** Supplied entries follows **
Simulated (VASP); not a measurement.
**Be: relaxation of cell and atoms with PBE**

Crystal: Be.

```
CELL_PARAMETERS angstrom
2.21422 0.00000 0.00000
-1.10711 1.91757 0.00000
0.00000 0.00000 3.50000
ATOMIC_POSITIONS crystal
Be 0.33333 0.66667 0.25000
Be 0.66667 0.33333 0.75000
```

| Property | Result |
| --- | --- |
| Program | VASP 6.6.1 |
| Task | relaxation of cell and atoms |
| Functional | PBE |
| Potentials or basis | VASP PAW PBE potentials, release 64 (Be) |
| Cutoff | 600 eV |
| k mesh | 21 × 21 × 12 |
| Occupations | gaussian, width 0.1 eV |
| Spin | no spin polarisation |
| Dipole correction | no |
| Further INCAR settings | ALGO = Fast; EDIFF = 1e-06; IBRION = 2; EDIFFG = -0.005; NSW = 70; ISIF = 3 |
** End of Supplied entries **

## Work order:
In full and without alteration, return the listing above.

## Task response:
Simulated (VASP); not a measurement.
**Be: relaxation of cell and atoms with PBE**

Crystal: Be.

```
CELL_PARAMETERS angstrom
2.21422 0.00000 0.00000
-1.10711 1.91757 0.00000
0.00000 0.00000 3.50000
ATOMIC_POSITIONS crystal
Be 0.33333 0.66667 0.25000
Be 0.66667 0.33333 0.75000
```

| Property | Result |
| --- | --- |
| Program | VASP 6.6.1 |
| Task | relaxation of cell and atoms |
| Functional | PBE |
| Potentials or basis | VASP PAW PBE potentials, release 64 (Be) |
| Cutoff | 600 eV |
| k mesh | 21 × 21 × 12 |
| Occupations | gaussian, width 0.1 eV |
| Spin | no spin polarisation |
| Dipole correction | no |
| Further INCAR settings | ALGO = Fast; EDIFF = 1e-06; IBRION = 2; EDIFFG = -0.005; NSW = 70; ISIF = 3 |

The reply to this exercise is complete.